LISTED RECORDS:
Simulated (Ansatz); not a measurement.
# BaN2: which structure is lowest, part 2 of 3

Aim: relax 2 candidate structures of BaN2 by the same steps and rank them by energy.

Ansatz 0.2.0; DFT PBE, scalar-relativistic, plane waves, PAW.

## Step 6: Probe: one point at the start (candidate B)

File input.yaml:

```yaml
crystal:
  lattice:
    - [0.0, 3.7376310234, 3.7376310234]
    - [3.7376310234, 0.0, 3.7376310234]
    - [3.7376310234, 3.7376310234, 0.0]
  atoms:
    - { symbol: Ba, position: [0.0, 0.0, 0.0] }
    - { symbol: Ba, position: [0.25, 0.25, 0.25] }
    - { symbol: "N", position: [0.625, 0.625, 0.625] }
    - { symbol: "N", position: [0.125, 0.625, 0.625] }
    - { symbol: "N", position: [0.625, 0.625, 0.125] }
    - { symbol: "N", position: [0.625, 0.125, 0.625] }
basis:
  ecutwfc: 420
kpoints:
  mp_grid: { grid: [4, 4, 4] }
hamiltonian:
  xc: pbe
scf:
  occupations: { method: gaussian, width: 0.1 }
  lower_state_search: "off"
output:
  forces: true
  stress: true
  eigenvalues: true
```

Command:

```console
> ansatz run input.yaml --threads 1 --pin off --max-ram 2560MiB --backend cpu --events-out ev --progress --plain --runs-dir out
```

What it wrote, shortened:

WORK TASK: Every record above is to be given again precisely.

EXERCISE SOLUTION:
Simulated (Ansatz); not a measurement.
# BaN2: which structure is lowest, part 2 of 3

Aim: relax 2 candidate structures of BaN2 by the same steps and rank them by energy.

Ansatz 0.2.0; DFT PBE, scalar-relativistic, plane waves, PAW.

## Step 6: Probe: one point at the start (candidate B)

File input.yaml:

```yaml
crystal:
  lattice:
    - [0.0, 3.7376310234, 3.7376310234]
    - [3.7376310234, 0.0, 3.7376310234]
    - [3.7376310234, 3.7376310234, 0.0]
  atoms:
    - { symbol: Ba, position: [0.0, 0.0, 0.0] }
    - { symbol: Ba, position: [0.25, 0.25, 0.25] }
    - { symbol: "N", position: [0.625, 0.625, 0.625] }
    - { symbol: "N", position: [0.125, 0.625, 0.625] }
    - { symbol: "N", position: [0.625, 0.625, 0.125] }
    - { symbol: "N", position: [0.625, 0.125, 0.625] }
basis:
  ecutwfc: 420
kpoints:
  mp_grid: { grid: [4, 4, 4] }
hamiltonian:
  xc: pbe
scf:
  occupations: { method: gaussian, width: 0.1 }
  lower_state_search: "off"
output:
  forces: true
  stress: true
  eigenvalues: true
```

Command:

```console
> ansatz run input.yaml --threads 1 --pin off --max-ram 2560MiB --backend cpu --events-out ev --progress --plain --runs-dir out
```

What it wrote, shortened:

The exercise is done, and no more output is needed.